Data supplied: Begin
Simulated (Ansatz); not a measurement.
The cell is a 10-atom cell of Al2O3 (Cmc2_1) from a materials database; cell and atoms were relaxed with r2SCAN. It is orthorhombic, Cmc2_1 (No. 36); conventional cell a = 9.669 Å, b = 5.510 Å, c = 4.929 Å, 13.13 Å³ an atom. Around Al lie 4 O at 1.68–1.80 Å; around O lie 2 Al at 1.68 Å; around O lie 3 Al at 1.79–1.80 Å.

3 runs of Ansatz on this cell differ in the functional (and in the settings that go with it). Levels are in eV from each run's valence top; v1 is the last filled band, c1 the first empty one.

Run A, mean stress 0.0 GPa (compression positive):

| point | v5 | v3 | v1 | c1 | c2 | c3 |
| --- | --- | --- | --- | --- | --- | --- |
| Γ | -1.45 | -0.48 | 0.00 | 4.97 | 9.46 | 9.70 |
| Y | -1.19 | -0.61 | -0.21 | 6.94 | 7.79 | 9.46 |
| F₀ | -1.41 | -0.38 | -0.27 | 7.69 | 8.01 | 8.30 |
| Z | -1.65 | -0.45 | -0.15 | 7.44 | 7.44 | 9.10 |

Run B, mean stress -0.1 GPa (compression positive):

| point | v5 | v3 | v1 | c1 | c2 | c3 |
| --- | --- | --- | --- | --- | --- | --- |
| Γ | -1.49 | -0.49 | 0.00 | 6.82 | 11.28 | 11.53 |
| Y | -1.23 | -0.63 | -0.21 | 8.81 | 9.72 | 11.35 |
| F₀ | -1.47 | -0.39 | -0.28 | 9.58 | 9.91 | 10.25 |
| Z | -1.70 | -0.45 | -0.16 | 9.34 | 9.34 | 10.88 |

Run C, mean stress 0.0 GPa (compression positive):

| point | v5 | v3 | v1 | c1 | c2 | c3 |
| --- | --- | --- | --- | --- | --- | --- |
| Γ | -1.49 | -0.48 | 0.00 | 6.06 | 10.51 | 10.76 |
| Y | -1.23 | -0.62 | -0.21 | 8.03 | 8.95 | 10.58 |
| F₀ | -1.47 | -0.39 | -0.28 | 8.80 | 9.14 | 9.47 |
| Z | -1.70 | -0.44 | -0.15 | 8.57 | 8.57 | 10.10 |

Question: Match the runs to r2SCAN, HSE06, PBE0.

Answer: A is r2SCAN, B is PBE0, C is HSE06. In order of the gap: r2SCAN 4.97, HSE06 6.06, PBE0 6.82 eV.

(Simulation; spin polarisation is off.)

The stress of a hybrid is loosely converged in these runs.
Data supplied: End

Action item: Return the lines exactly as they stand, please. Start at the top of the material and finish with the line where "9.34 | 10.88 |" appears.

Exercise solution:
Simulated (Ansatz); not a measurement.
The cell is a 10-atom cell of Al2O3 (Cmc2_1) from a materials database; cell and atoms were relaxed with r2SCAN. It is orthorhombic, Cmc2_1 (No. 36); conventional cell a = 9.669 Å, b = 5.510 Å, c = 4.929 Å, 13.13 Å³ an atom. Around Al lie 4 O at 1.68–1.80 Å; around O lie 2 Al at 1.68 Å; around O lie 3 Al at 1.79–1.80 Å.

3 runs of Ansatz on this cell differ in the functional (and in the settings that go with it). Levels are in eV from each run's valence top; v1 is the last filled band, c1 the first empty one.

Run A, mean stress 0.0 GPa (compression positive):

| point | v5 | v3 | v1 | c1 | c2 | c3 |
| --- | --- | --- | --- | --- | --- | --- |
| Γ | -1.45 | -0.48 | 0.00 | 4.97 | 9.46 | 9.70 |
| Y | -1.19 | -0.61 | -0.21 | 6.94 | 7.79 | 9.46 |
| F₀ | -1.41 | -0.38 | -0.27 | 7.69 | 8.01 | 8.30 |
| Z | -1.65 | -0.45 | -0.15 | 7.44 | 7.44 | 9.10 |

Run B, mean stress -0.1 GPa (compression positive):

| point | v5 | v3 | v1 | c1 | c2 | c3 |
| --- | --- | --- | --- | --- | --- | --- |
| Γ | -1.49 | -0.49 | 0.00 | 6.82 | 11.28 | 11.53 |
| Y | -1.23 | -0.63 | -0.21 | 8.81 | 9.72 | 11.35 |
| F₀ | -1.47 | -0.39 | -0.28 | 9.58 | 9.91 | 10.25 |
| Z | -1.70 | -0.45 | -0.16 | 9.34 | 9.34 | 10.88 |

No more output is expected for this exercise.